━━━ INFORMATION SHOWN
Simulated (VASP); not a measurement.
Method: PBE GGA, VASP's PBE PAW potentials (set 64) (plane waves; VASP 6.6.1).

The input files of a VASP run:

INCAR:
━━━━━━

_EXERCISE_
Set all of the records down again, exactly as they stand.

_EXERCISE RESPONSE_
Simulated (VASP); not a measurement.
Method: PBE GGA, VASP's PBE PAW potentials (set 64) (plane waves; VASP 6.6.1).

The input files of a VASP run:

INCAR:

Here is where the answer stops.